Retype the listing that follows without a single change.

┄┄┄┄┄┄

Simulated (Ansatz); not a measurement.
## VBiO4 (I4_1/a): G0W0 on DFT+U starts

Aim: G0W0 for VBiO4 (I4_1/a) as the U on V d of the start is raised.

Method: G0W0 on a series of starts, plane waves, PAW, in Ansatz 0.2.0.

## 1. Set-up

┄┄┄┄┄┄

EXERCISE ANSWER =>
Simulated (Ansatz); not a measurement.
## VBiO4 (I4_1/a): G0W0 on DFT+U starts

Aim: G0W0 for VBiO4 (I4_1/a) as the U on V d of the start is raised.

Method: G0W0 on a series of starts, plane waves, PAW, in Ansatz 0.2.0.

## 1. Set-up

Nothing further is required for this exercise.